[Start of Attachment]

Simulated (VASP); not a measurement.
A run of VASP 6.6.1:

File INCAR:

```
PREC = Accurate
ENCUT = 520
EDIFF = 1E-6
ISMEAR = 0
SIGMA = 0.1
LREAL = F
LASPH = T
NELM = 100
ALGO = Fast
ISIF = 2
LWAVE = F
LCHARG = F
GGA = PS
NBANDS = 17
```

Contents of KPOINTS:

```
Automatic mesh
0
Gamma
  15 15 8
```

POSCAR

[End of Attachment]

WORK REQUEST →
Retype the complete listing exactly.

TASK RESULT →
Simulated (VASP); not a measurement.
A run of VASP 6.6.1:

File INCAR:

```
PREC = Accurate
ENCUT = 520
EDIFF = 1E-6
ISMEAR = 0
SIGMA = 0.1
LREAL = F
LASPH = T
NELM = 100
ALGO = Fast
ISIF = 2
LWAVE = F
LCHARG = F
GGA = PS
NBANDS = 17
```

Contents of KPOINTS:

```
Automatic mesh
0
Gamma
  15 15 8
```

POSCAR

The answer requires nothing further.